EXTRACTED ENTRIES -
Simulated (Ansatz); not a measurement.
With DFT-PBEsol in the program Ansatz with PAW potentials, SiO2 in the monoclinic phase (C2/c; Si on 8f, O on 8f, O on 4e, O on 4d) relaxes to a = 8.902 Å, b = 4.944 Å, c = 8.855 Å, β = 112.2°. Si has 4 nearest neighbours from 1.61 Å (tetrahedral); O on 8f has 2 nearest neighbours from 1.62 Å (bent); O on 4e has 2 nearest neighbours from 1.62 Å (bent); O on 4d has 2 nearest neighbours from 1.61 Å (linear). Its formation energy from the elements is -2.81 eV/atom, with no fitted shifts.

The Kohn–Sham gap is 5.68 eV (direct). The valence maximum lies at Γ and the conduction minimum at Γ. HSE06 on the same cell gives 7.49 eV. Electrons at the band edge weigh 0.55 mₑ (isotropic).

ASSIGNED TASK -
Recreate the listing exactly, so that each entry reads as before.

EXERCISE RESULT -
Simulated (Ansatz); not a measurement.
With DFT-PBEsol in the program Ansatz with PAW potentials, SiO2 in the monoclinic phase (C2/c; Si on 8f, O on 8f, O on 4e, O on 4d) relaxes to a = 8.902 Å, b = 4.944 Å, c = 8.855 Å, β = 112.2°. Si has 4 nearest neighbours from 1.61 Å (tetrahedral); O on 8f has 2 nearest neighbours from 1.62 Å (bent); O on 4e has 2 nearest neighbours from 1.62 Å (bent); O on 4d has 2 nearest neighbours from 1.61 Å (linear). Its formation energy from the elements is -2.81 eV/atom, with no fitted shifts.

The Kohn–Sham gap is 5.68 eV (direct). The valence maximum lies at Γ and the conduction minimum at Γ. HSE06 on the same cell gives 7.49 eV. Electrons at the band edge weigh 0.55 mₑ (isotropic).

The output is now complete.